● **Information shown**:
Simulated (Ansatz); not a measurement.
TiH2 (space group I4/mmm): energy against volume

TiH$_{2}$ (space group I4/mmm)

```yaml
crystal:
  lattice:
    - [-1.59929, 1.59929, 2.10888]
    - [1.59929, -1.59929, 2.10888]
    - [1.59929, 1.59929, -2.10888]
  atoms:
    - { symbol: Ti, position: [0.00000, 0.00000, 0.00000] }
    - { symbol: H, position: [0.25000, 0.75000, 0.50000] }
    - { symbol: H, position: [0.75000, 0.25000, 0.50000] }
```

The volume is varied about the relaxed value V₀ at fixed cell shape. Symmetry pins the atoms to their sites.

● **Requirement**: Reproduce the preceding records exactly and completely.

● **Answer space**:
Simulated (Ansatz); not a measurement.
TiH2 (space group I4/mmm): energy against volume

TiH$_{2}$ (space group I4/mmm)

```yaml
crystal:
  lattice:
    - [-1.59929, 1.59929, 2.10888]
    - [1.59929, -1.59929, 2.10888]
    - [1.59929, 1.59929, -2.10888]
  atoms:
    - { symbol: Ti, position: [0.00000, 0.00000, 0.00000] }
    - { symbol: H, position: [0.25000, 0.75000, 0.50000] }
    - { symbol: H, position: [0.75000, 0.25000, 0.50000] }
```

The volume is varied about the relaxed value V₀ at fixed cell shape. Symmetry pins the atoms to their sites.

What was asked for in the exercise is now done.